§ **Exercise**:
Retype each line below precisely.

§ **Supplied records**:
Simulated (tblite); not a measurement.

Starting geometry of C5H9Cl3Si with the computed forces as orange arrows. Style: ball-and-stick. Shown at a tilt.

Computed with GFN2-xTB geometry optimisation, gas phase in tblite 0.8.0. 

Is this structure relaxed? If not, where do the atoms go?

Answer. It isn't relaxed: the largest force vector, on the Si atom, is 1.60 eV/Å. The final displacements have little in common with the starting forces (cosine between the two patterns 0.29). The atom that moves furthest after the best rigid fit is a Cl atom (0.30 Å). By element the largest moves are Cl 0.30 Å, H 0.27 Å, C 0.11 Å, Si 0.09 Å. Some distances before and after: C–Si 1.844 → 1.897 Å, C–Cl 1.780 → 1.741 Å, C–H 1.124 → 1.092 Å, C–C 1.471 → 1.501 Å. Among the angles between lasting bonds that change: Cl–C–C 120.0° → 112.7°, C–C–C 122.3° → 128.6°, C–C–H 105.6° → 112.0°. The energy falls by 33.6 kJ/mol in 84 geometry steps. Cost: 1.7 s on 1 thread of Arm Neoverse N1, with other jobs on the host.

§ **Answer space**:
Simulated (tblite); not a measurement.

Starting geometry of C5H9Cl3Si with the computed forces as orange arrows. Style: ball-and-stick. Shown at a tilt.

Computed with GFN2-xTB geometry optimisation, gas phase in tblite 0.8.0. 

Is this structure relaxed? If not, where do the atoms go?

Answer. It isn't relaxed: the largest force vector, on the Si atom, is 1.60 eV/Å. The final displacements have little in common with the starting forces (cosine between the two patterns 0.29). The atom that moves furthest after the best rigid fit is a Cl atom (0.30 Å). By element the largest moves are Cl 0.30 Å, H 0.27 Å, C 0.11 Å, Si 0.09 Å. Some distances before and after: C–Si 1.844 → 1.897 Å, C–Cl 1.780 → 1.741 Å, C–H 1.124 → 1.092 Å, C–C 1.471 → 1.501 Å. Among the angles between lasting bonds that change: Cl–C–C 120.0° → 112.7°, C–C–C 122.3° → 128.6°, C–C–H 105.6° → 112.0°. The energy falls by 33.6 kJ/mol in 84 geometry steps. Cost: 1.7 s on 1 thread of Arm Neoverse N1, with other jobs on the host.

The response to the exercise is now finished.